| Provided information |
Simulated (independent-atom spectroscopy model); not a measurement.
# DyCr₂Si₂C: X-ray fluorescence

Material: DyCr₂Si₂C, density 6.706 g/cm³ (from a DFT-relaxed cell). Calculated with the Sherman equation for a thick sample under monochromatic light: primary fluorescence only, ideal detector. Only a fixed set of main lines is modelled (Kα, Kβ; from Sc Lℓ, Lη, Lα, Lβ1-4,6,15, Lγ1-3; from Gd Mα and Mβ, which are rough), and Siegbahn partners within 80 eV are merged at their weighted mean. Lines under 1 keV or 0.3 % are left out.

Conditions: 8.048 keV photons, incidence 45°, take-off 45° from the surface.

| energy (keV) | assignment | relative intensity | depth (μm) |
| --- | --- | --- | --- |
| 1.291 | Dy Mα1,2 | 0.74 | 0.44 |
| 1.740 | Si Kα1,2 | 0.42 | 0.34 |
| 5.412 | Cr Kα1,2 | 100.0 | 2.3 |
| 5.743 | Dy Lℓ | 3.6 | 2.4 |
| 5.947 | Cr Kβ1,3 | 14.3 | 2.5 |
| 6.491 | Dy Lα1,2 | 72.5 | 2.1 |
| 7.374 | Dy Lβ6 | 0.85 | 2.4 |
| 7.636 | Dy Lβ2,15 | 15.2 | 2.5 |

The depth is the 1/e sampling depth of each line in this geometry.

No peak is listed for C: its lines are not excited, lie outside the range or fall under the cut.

| Exercise |
Please write the full listing out again, exactly.

| Exercise result |
Simulated (independent-atom spectroscopy model); not a measurement.
# DyCr₂Si₂C: X-ray fluorescence

Material: DyCr₂Si₂C, density 6.706 g/cm³ (from a DFT-relaxed cell). Calculated with the Sherman equation for a thick sample under monochromatic light: primary fluorescence only, ideal detector. Only a fixed set of main lines is modelled (Kα, Kβ; from Sc Lℓ, Lη, Lα, Lβ1-4,6,15, Lγ1-3; from Gd Mα and Mβ, which are rough), and Siegbahn partners within 80 eV are merged at their weighted mean. Lines under 1 keV or 0.3 % are left out.

Conditions: 8.048 keV photons, incidence 45°, take-off 45° from the surface.

| energy (keV) | assignment | relative intensity | depth (μm) |
| --- | --- | --- | --- |
| 1.291 | Dy Mα1,2 | 0.74 | 0.44 |
| 1.740 | Si Kα1,2 | 0.42 | 0.34 |
| 5.412 | Cr Kα1,2 | 100.0 | 2.3 |
| 5.743 | Dy Lℓ | 3.6 | 2.4 |
| 5.947 | Cr Kβ1,3 | 14.3 | 2.5 |
| 6.491 | Dy Lα1,2 | 72.5 | 2.1 |
| 7.374 | Dy Lβ6 | 0.85 | 2.4 |
| 7.636 | Dy Lβ2,15 | 15.2 | 2.5 |

The depth is the 1/e sampling depth of each line in this geometry.

No peak is listed for C: its lines are not excited, lie outside the range or fall under the cut.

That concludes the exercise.